● WORK INSTRUCTION:
When you reach the entries below, transcribe each line word for word.

SOURCE MATERIAL: Begin

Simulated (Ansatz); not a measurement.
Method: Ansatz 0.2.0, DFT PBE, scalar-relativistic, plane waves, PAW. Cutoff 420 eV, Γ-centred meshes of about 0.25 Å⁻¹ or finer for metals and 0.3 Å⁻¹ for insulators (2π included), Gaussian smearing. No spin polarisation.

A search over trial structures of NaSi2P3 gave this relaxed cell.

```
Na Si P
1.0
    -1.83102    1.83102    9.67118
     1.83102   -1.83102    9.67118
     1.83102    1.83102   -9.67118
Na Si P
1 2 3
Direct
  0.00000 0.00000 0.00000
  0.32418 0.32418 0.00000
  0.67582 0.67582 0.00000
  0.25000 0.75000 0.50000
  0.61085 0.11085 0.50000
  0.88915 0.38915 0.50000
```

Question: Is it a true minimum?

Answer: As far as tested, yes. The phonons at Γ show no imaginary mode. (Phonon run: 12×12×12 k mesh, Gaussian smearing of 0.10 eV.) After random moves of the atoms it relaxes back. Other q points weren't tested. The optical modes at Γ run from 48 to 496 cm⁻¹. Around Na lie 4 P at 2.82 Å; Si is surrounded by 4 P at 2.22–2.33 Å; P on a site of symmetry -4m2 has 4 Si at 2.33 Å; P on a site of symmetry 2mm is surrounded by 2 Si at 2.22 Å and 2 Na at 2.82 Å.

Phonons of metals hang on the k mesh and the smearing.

SOURCE MATERIAL: End

● WRITTEN REPLY:
Simulated (Ansatz); not a measurement.
Method: Ansatz 0.2.0, DFT PBE, scalar-relativistic, plane waves, PAW. Cutoff 420 eV, Γ-centred meshes of about 0.25 Å⁻¹ or finer for metals and 0.3 Å⁻¹ for insulators (2π included), Gaussian smearing. No spin polarisation.

A search over trial structures of NaSi2P3 gave this relaxed cell.

```
Na Si P
1.0
    -1.83102    1.83102    9.67118
     1.83102   -1.83102    9.67118
     1.83102    1.83102   -9.67118
Na Si P
1 2 3
Direct
  0.00000 0.00000 0.00000
  0.32418 0.32418 0.00000
  0.67582 0.67582 0.00000
  0.25000 0.75000 0.50000
  0.61085 0.11085 0.50000
  0.88915 0.38915 0.50000
```

Question: Is it a true minimum?

Answer: As far as tested, yes. The phonons at Γ show no imaginary mode. (Phonon run: 12×12×12 k mesh, Gaussian smearing of 0.10 eV.) After random moves of the atoms it relaxes back. Other q points weren't tested. The optical modes at Γ run from 48 to 496 cm⁻¹. Around Na lie 4 P at 2.82 Å; Si is surrounded by 4 P at 2.22–2.33 Å; P on a site of symmetry -4m2 has 4 Si at 2.33 Å; P on a site of symmetry 2mm is surrounded by 2 Si at 2.22 Å and 2 Na at 2.82 Å.

Phonons of metals hang on the k mesh and the smearing.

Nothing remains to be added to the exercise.